→ Required action
Print verbatim the opening line of the material and every subsequent line through the one containing "Level of theory: PBE0/def2-TZVP".

→ Raw data
· · · ·

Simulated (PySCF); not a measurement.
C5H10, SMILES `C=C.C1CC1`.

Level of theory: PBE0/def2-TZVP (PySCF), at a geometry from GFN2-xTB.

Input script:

· · · ·

→ Your response
Simulated (PySCF); not a measurement.
C5H10, SMILES `C=C.C1CC1`.

Level of theory: PBE0/def2-TZVP (PySCF), at a geometry from GFN2-xTB.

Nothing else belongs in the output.